### [ENTRIES PROVIDED]
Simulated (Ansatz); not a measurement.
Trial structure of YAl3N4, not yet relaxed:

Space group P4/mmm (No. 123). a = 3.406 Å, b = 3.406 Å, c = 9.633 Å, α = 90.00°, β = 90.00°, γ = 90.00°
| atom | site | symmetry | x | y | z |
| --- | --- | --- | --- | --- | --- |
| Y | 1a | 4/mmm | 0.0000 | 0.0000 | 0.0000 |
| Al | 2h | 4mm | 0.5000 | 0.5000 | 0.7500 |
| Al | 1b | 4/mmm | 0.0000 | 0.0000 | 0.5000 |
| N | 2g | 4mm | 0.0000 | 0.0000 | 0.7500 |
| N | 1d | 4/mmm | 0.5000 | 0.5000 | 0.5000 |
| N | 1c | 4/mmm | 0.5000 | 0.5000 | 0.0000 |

### [ACTIVITY]
All that is wanted is an exact copy of the lines above from the one with "0.0000 | 0.0000 | 0.0000 |" through the one with "0.5000 | 0.5000 | 0.5000 |", with both ends included.

### [ANSWER AREA]
| Y | 1a | 4/mmm | 0.0000 | 0.0000 | 0.0000 |
| Al | 2h | 4mm | 0.5000 | 0.5000 | 0.7500 |
| Al | 1b | 4/mmm | 0.0000 | 0.0000 | 0.5000 |
| N | 2g | 4mm | 0.0000 | 0.0000 | 0.7500 |
| N | 1d | 4/mmm | 0.5000 | 0.5000 | 0.5000 |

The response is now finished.